* [GIVEN INFORMATION]
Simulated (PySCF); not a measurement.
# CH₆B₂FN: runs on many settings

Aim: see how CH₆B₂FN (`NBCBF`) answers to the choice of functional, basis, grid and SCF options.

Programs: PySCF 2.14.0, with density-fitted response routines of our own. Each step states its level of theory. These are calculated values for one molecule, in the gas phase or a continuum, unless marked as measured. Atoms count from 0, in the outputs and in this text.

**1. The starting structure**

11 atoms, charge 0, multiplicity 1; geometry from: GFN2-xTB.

* [WORK ITEM]
All of the entries above should be written out verbatim.

* [ANSWER SPACE]
Simulated (PySCF); not a measurement.
# CH₆B₂FN: runs on many settings

Aim: see how CH₆B₂FN (`NBCBF`) answers to the choice of functional, basis, grid and SCF options.

Programs: PySCF 2.14.0, with density-fitted response routines of our own. Each step states its level of theory. These are calculated values for one molecule, in the gas phase or a continuum, unless marked as measured. Atoms count from 0, in the outputs and in this text.

**1. The starting structure**

11 atoms, charge 0, multiplicity 1; geometry from: GFN2-xTB.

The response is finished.